Each line of the material, from the first through the one containing "Predominance of Cd", is to be written out exactly.

- [Data excerpts]:
Segment Open
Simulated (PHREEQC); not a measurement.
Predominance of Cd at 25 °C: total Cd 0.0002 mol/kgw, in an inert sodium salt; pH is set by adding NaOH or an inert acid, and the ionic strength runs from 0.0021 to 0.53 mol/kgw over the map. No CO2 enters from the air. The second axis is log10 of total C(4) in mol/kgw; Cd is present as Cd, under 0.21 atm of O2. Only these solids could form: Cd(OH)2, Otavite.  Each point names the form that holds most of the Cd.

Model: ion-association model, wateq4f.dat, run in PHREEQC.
Segment Closed

- [Solution]:
Simulated (PHREEQC); not a measurement.
Predominance of Cd at 25 °C: total Cd 0.0002 mol/kgw, in an inert sodium salt; pH is set by adding NaOH or an inert acid, and the ionic strength runs from 0.0021 to 0.53 mol/kgw over the map. No CO2 enters from the air. The second axis is log10 of total C(4) in mol/kgw; Cd is present as Cd, under 0.21 atm of O2. Only these solids could form: Cd(OH)2, Otavite.  Each point names the form that holds most of the Cd.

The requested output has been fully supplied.